» **Work order**:
Output the records that follow, keeping every line exactly as it is.

» **Material provided**:
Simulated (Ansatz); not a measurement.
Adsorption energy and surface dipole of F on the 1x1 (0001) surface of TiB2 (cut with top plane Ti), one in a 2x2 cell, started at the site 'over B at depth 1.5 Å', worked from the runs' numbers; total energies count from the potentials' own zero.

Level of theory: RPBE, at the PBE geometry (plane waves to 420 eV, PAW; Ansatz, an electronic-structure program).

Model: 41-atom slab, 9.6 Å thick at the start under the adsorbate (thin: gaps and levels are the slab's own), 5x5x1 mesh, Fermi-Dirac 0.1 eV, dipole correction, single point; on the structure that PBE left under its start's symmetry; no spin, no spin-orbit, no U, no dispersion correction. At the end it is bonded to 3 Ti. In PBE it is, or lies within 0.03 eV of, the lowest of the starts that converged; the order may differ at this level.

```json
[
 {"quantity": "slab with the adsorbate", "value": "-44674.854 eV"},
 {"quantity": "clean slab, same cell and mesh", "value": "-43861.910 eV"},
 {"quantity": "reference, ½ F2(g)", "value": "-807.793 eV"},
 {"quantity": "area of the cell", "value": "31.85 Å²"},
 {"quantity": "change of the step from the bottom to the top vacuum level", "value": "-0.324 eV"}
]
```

» **Task solution**:
Simulated (Ansatz); not a measurement.
Adsorption energy and surface dipole of F on the 1x1 (0001) surface of TiB2 (cut with top plane Ti), one in a 2x2 cell, started at the site 'over B at depth 1.5 Å', worked from the runs' numbers; total energies count from the potentials' own zero.

Level of theory: RPBE, at the PBE geometry (plane waves to 420 eV, PAW; Ansatz, an electronic-structure program).

Model: 41-atom slab, 9.6 Å thick at the start under the adsorbate (thin: gaps and levels are the slab's own), 5x5x1 mesh, Fermi-Dirac 0.1 eV, dipole correction, single point; on the structure that PBE left under its start's symmetry; no spin, no spin-orbit, no U, no dispersion correction. At the end it is bonded to 3 Ti. In PBE it is, or lies within 0.03 eV of, the lowest of the starts that converged; the order may differ at this level.

```json
[
 {"quantity": "slab with the adsorbate", "value": "-44674.854 eV"},
 {"quantity": "clean slab, same cell and mesh", "value": "-43861.910 eV"},
 {"quantity": "reference, ½ F2(g)", "value": "-807.793 eV"},
 {"quantity": "area of the cell", "value": "31.85 Å²"},
 {"quantity": "change of the step from the bottom to the top vacuum level", "value": "-0.324 eV"}
]
```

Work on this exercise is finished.